EXTRACTED RECORDS -
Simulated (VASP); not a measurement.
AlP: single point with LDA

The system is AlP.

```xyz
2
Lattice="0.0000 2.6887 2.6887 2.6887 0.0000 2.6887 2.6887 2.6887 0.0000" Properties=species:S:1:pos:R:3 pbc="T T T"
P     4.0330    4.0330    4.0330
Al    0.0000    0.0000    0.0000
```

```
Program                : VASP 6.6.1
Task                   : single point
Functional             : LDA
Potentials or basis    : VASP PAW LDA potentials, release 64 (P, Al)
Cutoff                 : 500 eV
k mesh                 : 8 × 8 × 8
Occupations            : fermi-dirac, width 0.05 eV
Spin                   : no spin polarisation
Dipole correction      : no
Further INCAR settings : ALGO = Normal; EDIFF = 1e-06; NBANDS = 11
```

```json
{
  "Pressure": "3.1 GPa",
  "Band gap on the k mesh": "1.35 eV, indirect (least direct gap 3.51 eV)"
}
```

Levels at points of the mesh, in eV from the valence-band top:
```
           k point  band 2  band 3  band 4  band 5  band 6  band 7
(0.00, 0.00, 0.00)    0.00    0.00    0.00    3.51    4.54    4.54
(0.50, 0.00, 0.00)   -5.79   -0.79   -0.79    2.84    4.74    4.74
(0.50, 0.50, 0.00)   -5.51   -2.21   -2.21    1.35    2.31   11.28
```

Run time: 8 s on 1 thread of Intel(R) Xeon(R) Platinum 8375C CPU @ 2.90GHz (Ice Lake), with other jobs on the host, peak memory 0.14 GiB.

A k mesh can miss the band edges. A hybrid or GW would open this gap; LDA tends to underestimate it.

ASSIGNMENT - Take the records above and return, word for word, only the lines that fall from the line with "The system is AlP." to the line with "Run time: 8", both of them included.

REPLY -
The system is AlP.

```xyz
2
Lattice="0.0000 2.6887 2.6887 2.6887 0.0000 2.6887 2.6887 2.6887 0.0000" Properties=species:S:1:pos:R:3 pbc="T T T"
P     4.0330    4.0330    4.0330
Al    0.0000    0.0000    0.0000
```

```
Program                : VASP 6.6.1
Task                   : single point
Functional             : LDA
Potentials or basis    : VASP PAW LDA potentials, release 64 (P, Al)
Cutoff                 : 500 eV
k mesh                 : 8 × 8 × 8
Occupations            : fermi-dirac, width 0.05 eV
Spin                   : no spin polarisation
Dipole correction      : no
Further INCAR settings : ALGO = Normal; EDIFF = 1e-06; NBANDS = 11
```

```json
{
  "Pressure": "3.1 GPa",
  "Band gap on the k mesh": "1.35 eV, indirect (least direct gap 3.51 eV)"
}
```

Levels at points of the mesh, in eV from the valence-band top:
```
           k point  band 2  band 3  band 4  band 5  band 6  band 7
(0.00, 0.00, 0.00)    0.00    0.00    0.00    3.51    4.54    4.54
(0.50, 0.00, 0.00)   -5.79   -0.79   -0.79    2.84    4.74    4.74
(0.50, 0.50, 0.00)   -5.51   -2.21   -2.21    1.35    2.31   11.28
```

Run time: 8 s on 1 thread of Intel(R) Xeon(R) Platinum 8375C CPU @ 2.90GHz (Ice Lake), with other jobs on the host, peak memory 0.14 GiB.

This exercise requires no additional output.